_Work order_
Within the data that follows, set down exactly the lines from the one containing "### 2. Geometry, PBEsol" through the one containing "Random displacements of", both ends included.

----- Extracted entries -----

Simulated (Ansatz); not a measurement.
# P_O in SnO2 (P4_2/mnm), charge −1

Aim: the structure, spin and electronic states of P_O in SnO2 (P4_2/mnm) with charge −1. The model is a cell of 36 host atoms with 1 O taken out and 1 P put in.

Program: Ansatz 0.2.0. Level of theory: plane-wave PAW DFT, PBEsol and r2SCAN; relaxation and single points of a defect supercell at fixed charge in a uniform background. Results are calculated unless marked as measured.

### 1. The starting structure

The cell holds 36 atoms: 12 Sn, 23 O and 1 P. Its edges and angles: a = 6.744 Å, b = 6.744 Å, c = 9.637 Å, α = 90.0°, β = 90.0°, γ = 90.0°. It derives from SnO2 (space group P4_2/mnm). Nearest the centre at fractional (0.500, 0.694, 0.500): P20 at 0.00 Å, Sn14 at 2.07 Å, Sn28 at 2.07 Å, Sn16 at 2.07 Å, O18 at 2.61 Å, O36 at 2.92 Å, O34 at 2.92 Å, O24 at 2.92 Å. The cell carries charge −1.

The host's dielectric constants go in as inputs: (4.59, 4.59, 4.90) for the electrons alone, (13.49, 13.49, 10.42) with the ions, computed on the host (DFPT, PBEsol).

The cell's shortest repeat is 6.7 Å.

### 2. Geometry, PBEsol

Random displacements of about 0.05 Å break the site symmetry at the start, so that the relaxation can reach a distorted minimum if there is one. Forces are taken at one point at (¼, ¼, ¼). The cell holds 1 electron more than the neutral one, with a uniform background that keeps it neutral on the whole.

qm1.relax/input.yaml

-----

_Written response_
### 2. Geometry, PBEsol

Random displacements of about 0.05 Å break the site symmetry at the start, so that the relaxation can reach a distorted minimum if there is one. Forces are taken at one point at (¼, ¼, ¼). The cell holds 1 electron more than the neutral one, with a uniform background that keeps it neutral on the whole.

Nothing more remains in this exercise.